§ **Data for analysis**
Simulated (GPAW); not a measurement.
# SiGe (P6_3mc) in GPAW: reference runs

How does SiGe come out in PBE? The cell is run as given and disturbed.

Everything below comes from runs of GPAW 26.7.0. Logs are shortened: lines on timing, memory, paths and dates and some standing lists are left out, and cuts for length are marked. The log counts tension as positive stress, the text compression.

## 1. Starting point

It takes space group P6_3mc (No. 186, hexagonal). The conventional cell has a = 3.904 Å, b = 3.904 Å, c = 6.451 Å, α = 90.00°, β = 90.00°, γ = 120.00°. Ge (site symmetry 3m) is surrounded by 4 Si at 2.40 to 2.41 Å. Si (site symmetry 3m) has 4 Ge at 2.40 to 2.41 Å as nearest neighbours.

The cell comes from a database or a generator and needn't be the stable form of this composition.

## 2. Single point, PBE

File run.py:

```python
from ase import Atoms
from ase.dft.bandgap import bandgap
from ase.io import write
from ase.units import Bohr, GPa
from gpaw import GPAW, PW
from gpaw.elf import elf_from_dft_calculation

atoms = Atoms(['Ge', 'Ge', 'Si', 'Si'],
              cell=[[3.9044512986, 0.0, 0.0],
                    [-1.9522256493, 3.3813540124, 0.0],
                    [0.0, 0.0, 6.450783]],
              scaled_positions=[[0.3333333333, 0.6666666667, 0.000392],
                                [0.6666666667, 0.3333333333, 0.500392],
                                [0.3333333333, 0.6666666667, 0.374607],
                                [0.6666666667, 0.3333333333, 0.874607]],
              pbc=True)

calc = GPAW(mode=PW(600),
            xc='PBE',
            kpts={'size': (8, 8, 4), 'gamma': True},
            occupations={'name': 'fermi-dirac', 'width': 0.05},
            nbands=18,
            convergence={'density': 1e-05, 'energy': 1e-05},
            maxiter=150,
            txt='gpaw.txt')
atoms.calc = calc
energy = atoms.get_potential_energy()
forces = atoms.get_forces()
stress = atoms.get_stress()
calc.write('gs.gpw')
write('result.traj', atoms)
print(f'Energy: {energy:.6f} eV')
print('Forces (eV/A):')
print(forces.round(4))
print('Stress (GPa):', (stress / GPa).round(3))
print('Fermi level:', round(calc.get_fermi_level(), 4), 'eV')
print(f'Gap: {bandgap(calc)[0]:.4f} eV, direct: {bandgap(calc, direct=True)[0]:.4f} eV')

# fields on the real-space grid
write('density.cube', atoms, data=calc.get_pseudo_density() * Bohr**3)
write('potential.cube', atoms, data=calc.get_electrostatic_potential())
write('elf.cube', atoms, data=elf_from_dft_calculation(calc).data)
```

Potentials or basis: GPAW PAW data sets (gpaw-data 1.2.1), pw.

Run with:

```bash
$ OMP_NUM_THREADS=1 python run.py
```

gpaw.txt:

§ **Assignment**
Look above for the line with "# SiGe (P6_3mc) in GPAW: reference runs" and the line with "How does SiGe", and reproduce exactly those two lines plus every line between, nothing more.

§ **Task answer**
# SiGe (P6_3mc) in GPAW: reference runs

How does SiGe come out in PBE? The cell is run as given and disturbed.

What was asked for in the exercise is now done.